-- THE DATA follows --
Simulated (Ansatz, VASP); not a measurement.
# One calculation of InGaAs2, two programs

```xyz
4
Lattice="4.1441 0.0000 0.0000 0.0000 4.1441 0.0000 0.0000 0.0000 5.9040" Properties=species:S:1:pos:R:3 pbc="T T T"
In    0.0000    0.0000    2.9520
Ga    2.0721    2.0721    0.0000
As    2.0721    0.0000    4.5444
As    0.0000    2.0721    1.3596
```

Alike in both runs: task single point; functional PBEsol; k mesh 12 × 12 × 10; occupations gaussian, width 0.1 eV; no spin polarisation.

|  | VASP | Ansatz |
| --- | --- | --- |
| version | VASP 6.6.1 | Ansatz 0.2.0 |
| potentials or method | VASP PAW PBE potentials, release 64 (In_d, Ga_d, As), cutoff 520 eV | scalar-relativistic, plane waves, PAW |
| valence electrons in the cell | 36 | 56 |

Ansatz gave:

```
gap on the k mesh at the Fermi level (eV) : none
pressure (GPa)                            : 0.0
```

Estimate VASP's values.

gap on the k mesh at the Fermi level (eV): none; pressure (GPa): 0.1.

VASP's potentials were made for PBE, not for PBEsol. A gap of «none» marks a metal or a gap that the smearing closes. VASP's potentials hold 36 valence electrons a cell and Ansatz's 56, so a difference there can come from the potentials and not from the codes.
-- THE DATA concluded --

Give the material again, complete and unaltered.

## RESPONSE
Simulated (Ansatz, VASP); not a measurement.
# One calculation of InGaAs2, two programs

```xyz
4
Lattice="4.1441 0.0000 0.0000 0.0000 4.1441 0.0000 0.0000 0.0000 5.9040" Properties=species:S:1:pos:R:3 pbc="T T T"
In    0.0000    0.0000    2.9520
Ga    2.0721    2.0721    0.0000
As    2.0721    0.0000    4.5444
As    0.0000    2.0721    1.3596
```

Alike in both runs: task single point; functional PBEsol; k mesh 12 × 12 × 10; occupations gaussian, width 0.1 eV; no spin polarisation.

|  | VASP | Ansatz |
| --- | --- | --- |
| version | VASP 6.6.1 | Ansatz 0.2.0 |
| potentials or method | VASP PAW PBE potentials, release 64 (In_d, Ga_d, As), cutoff 520 eV | scalar-relativistic, plane waves, PAW |
| valence electrons in the cell | 36 | 56 |

Ansatz gave:

```
gap on the k mesh at the Fermi level (eV) : none
pressure (GPa)                            : 0.0
```

Estimate VASP's values.

gap on the k mesh at the Fermi level (eV): none; pressure (GPa): 0.1.

VASP's potentials were made for PBE, not for PBEsol. A gap of «none» marks a metal or a gap that the smearing closes. VASP's potentials hold 36 valence electrons a cell and Ansatz's 56, so a difference there can come from the potentials and not from the codes.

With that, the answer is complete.